**DATASET EXTRACT**:
□ □ □ □

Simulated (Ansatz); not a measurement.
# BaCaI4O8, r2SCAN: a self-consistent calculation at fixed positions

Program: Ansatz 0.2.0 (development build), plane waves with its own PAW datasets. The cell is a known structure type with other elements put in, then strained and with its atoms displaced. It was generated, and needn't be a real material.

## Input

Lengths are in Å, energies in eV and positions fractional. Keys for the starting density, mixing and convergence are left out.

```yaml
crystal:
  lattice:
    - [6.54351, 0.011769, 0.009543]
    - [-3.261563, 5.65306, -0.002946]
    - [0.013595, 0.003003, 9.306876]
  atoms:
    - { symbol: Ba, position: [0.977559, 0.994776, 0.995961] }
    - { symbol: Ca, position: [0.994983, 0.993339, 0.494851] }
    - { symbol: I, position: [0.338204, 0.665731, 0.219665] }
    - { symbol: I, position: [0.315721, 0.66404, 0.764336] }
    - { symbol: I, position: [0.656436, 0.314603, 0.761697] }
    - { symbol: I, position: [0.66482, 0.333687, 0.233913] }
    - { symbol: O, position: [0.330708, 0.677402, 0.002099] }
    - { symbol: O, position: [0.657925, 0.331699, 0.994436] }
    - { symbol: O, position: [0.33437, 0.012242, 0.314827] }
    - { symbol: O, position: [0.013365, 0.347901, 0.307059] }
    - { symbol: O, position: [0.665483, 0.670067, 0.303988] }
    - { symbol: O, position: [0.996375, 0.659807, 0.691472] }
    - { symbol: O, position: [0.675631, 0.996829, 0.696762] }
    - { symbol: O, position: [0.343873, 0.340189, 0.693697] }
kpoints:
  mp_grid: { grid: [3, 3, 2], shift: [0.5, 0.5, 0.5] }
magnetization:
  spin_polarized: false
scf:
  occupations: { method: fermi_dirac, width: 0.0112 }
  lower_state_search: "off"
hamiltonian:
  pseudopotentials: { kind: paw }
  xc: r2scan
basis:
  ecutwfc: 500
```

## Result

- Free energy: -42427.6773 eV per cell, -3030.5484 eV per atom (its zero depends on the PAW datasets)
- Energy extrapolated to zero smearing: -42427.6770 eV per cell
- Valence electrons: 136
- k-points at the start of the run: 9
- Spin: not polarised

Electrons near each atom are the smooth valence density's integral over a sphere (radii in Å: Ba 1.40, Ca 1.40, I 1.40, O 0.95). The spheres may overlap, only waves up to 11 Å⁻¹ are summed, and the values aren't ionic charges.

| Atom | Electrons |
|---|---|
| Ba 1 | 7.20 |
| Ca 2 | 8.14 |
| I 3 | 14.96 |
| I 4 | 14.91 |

□ □ □ □

**WORK ORDER**:
Please return exactly the lines from the first line of the material through the one with "# BaCaI4O8, r2SCAN: a", and no lines after it.

**RESPONSE AREA**:
Simulated (Ansatz); not a measurement.
# BaCaI4O8, r2SCAN: a self-consistent calculation at fixed positions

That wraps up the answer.